Assignment:
Stopping at the line that holds "point -3.3 meV/atom.", repeat the lines below exactly, starting from the very first and including that final line.

START Entries provided

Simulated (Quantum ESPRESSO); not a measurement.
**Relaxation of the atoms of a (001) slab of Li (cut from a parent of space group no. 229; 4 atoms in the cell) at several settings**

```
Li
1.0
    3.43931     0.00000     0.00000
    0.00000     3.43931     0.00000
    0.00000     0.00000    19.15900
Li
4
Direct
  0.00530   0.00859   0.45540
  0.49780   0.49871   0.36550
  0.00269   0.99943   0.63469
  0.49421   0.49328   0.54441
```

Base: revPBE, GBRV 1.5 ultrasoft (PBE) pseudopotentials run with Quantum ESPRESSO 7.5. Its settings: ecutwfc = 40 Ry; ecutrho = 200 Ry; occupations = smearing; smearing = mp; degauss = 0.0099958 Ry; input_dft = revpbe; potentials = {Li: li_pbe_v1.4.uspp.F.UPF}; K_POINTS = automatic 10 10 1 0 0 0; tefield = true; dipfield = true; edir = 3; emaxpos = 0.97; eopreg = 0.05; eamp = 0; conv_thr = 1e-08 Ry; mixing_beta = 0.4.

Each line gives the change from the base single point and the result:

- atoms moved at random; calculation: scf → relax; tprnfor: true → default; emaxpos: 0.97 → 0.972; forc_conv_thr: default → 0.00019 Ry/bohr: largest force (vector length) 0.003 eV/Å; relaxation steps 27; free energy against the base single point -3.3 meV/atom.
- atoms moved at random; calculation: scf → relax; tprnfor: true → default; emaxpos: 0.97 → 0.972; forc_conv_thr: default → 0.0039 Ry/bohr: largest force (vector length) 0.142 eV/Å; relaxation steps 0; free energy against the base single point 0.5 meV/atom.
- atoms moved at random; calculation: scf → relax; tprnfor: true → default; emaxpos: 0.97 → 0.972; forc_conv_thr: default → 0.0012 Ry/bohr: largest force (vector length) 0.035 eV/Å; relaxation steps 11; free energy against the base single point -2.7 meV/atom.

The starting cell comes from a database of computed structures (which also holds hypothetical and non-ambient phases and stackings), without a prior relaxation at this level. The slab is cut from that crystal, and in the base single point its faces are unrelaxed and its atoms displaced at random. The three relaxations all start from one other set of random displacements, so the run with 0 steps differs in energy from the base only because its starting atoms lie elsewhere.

END Entries provided

Exercise result:
Simulated (Quantum ESPRESSO); not a measurement.
**Relaxation of the atoms of a (001) slab of Li (cut from a parent of space group no. 229; 4 atoms in the cell) at several settings**

```
Li
1.0
    3.43931     0.00000     0.00000
    0.00000     3.43931     0.00000
    0.00000     0.00000    19.15900
Li
4
Direct
  0.00530   0.00859   0.45540
  0.49780   0.49871   0.36550
  0.00269   0.99943   0.63469
  0.49421   0.49328   0.54441
```

Base: revPBE, GBRV 1.5 ultrasoft (PBE) pseudopotentials run with Quantum ESPRESSO 7.5. Its settings: ecutwfc = 40 Ry; ecutrho = 200 Ry; occupations = smearing; smearing = mp; degauss = 0.0099958 Ry; input_dft = revpbe; potentials = {Li: li_pbe_v1.4.uspp.F.UPF}; K_POINTS = automatic 10 10 1 0 0 0; tefield = true; dipfield = true; edir = 3; emaxpos = 0.97; eopreg = 0.05; eamp = 0; conv_thr = 1e-08 Ry; mixing_beta = 0.4.

Each line gives the change from the base single point and the result:

- atoms moved at random; calculation: scf → relax; tprnfor: true → default; emaxpos: 0.97 → 0.972; forc_conv_thr: default → 0.00019 Ry/bohr: largest force (vector length) 0.003 eV/Å; relaxation steps 27; free energy against the base single point -3.3 meV/atom.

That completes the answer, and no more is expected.